▸ **Study material**:

□ □ □ □ □

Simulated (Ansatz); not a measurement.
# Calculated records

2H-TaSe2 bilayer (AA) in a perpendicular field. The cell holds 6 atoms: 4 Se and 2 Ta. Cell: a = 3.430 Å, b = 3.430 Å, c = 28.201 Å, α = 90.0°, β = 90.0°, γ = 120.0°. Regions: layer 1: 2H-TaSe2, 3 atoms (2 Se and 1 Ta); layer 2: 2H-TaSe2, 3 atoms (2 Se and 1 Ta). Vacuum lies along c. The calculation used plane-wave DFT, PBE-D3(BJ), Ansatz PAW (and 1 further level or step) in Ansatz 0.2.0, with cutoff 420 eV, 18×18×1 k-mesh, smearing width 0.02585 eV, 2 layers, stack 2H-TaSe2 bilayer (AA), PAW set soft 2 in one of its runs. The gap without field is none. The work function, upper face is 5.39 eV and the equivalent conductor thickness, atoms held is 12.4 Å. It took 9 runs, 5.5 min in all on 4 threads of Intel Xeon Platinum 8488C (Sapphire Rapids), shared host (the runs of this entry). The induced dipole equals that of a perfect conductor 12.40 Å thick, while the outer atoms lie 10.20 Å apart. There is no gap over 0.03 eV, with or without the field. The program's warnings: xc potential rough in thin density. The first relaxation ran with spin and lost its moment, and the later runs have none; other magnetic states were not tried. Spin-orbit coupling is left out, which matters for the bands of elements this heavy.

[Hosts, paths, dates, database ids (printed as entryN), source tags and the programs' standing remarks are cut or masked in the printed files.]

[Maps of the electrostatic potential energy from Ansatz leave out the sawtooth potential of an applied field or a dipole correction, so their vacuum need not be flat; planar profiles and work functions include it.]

□ □ □ □ □

▸ **Action item**: All lines from the first line of the listing above through the line containing "[Hosts, paths, dates, database" are to be retyped exactly. Leave out any other line.

▸ **Result**:
Simulated (Ansatz); not a measurement.
# Calculated records

2H-TaSe2 bilayer (AA) in a perpendicular field. The cell holds 6 atoms: 4 Se and 2 Ta. Cell: a = 3.430 Å, b = 3.430 Å, c = 28.201 Å, α = 90.0°, β = 90.0°, γ = 120.0°. Regions: layer 1: 2H-TaSe2, 3 atoms (2 Se and 1 Ta); layer 2: 2H-TaSe2, 3 atoms (2 Se and 1 Ta). Vacuum lies along c. The calculation used plane-wave DFT, PBE-D3(BJ), Ansatz PAW (and 1 further level or step) in Ansatz 0.2.0, with cutoff 420 eV, 18×18×1 k-mesh, smearing width 0.02585 eV, 2 layers, stack 2H-TaSe2 bilayer (AA), PAW set soft 2 in one of its runs. The gap without field is none. The work function, upper face is 5.39 eV and the equivalent conductor thickness, atoms held is 12.4 Å. It took 9 runs, 5.5 min in all on 4 threads of Intel Xeon Platinum 8488C (Sapphire Rapids), shared host (the runs of this entry). The induced dipole equals that of a perfect conductor 12.40 Å thick, while the outer atoms lie 10.20 Å apart. There is no gap over 0.03 eV, with or without the field. The program's warnings: xc potential rough in thin density. The first relaxation ran with spin and lost its moment, and the later runs have none; other magnetic states were not tried. Spin-orbit coupling is left out, which matters for the bands of elements this heavy.

[Hosts, paths, dates, database ids (printed as entryN), source tags and the programs' standing remarks are cut or masked in the printed files.]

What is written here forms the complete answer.